_____

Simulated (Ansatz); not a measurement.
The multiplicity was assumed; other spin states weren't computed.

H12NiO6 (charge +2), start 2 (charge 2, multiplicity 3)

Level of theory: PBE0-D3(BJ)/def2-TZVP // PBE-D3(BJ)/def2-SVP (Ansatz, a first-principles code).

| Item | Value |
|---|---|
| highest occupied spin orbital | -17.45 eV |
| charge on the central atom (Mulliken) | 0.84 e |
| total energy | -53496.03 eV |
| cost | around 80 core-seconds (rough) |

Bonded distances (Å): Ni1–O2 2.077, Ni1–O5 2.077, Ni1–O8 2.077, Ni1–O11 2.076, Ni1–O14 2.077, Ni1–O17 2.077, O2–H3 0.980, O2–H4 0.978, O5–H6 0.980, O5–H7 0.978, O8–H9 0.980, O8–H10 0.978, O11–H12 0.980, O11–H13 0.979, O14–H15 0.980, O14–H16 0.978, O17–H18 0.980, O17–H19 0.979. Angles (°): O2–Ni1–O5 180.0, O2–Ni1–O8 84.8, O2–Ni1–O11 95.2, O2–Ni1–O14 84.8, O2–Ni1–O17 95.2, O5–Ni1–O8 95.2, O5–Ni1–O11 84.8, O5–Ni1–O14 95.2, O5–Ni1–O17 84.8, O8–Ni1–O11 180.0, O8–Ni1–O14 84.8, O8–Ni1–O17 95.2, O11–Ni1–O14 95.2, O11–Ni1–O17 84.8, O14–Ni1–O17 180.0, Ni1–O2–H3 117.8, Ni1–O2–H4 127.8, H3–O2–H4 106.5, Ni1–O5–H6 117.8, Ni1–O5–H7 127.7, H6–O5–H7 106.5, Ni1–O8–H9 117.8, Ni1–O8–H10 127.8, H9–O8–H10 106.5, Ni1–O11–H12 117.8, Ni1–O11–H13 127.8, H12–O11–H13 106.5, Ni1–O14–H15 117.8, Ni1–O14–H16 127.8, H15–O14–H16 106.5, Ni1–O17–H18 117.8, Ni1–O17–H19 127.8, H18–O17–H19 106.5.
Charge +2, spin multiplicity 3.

_____

__Task item__
Repeat the entries verbatim through the line with "core-seconds (rough) |".

__Solution__
Simulated (Ansatz); not a measurement.
The multiplicity was assumed; other spin states weren't computed.

H12NiO6 (charge +2), start 2 (charge 2, multiplicity 3)

Level of theory: PBE0-D3(BJ)/def2-TZVP // PBE-D3(BJ)/def2-SVP (Ansatz, a first-principles code).

| Item | Value |
|---|---|
| highest occupied spin orbital | -17.45 eV |
| charge on the central atom (Mulliken) | 0.84 e |
| total energy | -53496.03 eV |
| cost | around 80 core-seconds (rough) |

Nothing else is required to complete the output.